ASSIGNED TASK: Both the line containing "Wanted: shifts and" and the line containing "## 1. A classical quench" belong to the span. Output exactly that span from the listing below, and nothing outside it.

━━ INPUT DATA

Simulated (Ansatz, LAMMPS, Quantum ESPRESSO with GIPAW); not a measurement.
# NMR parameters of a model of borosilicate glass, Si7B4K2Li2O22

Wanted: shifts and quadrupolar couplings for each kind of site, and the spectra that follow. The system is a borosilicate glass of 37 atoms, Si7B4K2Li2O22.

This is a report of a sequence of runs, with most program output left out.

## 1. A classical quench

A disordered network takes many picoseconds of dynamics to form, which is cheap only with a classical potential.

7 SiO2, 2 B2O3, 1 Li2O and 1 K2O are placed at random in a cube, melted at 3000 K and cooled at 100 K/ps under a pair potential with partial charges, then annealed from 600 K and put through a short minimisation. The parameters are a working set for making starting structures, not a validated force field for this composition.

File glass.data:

━━━━

WRITTEN RESPONSE:
Wanted: shifts and quadrupolar couplings for each kind of site, and the spectra that follow. The system is a borosilicate glass of 37 atoms, Si7B4K2Li2O22.

This is a report of a sequence of runs, with most program output left out.

## 1. A classical quench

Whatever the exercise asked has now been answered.